**Work instruction:** Transcribe exactly the span of lines that begins the records and ends with the line holding "### 1. Starting point", both boundary lines included.

**Information shown:**
· · · ·

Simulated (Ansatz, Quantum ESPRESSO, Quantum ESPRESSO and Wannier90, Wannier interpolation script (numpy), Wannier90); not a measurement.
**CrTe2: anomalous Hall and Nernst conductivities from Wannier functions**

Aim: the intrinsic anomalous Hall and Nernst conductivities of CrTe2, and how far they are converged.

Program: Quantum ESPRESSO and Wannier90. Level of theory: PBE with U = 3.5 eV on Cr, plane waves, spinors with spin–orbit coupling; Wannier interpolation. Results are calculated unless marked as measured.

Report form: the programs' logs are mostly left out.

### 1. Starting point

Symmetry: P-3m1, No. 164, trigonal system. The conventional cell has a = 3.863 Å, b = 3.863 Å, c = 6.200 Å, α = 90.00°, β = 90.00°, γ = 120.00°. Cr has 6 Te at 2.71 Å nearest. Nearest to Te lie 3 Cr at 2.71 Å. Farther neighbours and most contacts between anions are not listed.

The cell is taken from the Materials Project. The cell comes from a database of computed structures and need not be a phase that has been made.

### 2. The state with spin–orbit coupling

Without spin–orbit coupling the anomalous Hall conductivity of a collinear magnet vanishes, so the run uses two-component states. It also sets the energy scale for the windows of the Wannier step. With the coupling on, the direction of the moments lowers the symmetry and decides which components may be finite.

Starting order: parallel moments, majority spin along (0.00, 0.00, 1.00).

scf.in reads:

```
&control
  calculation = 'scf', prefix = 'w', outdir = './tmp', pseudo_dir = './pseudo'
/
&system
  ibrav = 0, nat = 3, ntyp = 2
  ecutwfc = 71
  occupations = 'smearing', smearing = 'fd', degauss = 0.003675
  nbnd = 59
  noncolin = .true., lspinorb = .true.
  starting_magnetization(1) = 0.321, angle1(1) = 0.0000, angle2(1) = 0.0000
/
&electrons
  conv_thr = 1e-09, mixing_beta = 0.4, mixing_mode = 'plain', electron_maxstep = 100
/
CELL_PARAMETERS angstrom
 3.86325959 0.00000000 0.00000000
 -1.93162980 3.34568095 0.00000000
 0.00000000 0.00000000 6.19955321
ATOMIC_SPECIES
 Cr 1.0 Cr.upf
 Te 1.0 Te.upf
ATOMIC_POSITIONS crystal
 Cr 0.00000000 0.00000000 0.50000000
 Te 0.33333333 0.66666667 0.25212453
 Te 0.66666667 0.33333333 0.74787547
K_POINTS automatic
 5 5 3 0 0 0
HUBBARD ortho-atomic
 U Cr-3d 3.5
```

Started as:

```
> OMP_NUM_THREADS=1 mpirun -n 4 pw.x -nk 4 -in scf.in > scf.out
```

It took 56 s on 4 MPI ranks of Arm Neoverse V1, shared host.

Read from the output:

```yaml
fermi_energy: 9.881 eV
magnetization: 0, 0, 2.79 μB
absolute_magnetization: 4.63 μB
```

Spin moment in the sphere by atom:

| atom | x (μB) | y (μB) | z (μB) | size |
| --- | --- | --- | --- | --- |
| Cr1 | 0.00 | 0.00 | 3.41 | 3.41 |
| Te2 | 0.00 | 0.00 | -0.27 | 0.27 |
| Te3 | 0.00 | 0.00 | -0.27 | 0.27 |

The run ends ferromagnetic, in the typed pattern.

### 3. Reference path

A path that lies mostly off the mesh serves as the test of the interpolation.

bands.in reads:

· · · ·

**Expected answer:**
Simulated (Ansatz, Quantum ESPRESSO, Quantum ESPRESSO and Wannier90, Wannier interpolation script (numpy), Wannier90); not a measurement.
**CrTe2: anomalous Hall and Nernst conductivities from Wannier functions**

Aim: the intrinsic anomalous Hall and Nernst conductivities of CrTe2, and how far they are converged.

Program: Quantum ESPRESSO and Wannier90. Level of theory: PBE with U = 3.5 eV on Cr, plane waves, spinors with spin–orbit coupling; Wannier interpolation. Results are calculated unless marked as measured.

Report form: the programs' logs are mostly left out.

### 1. Starting point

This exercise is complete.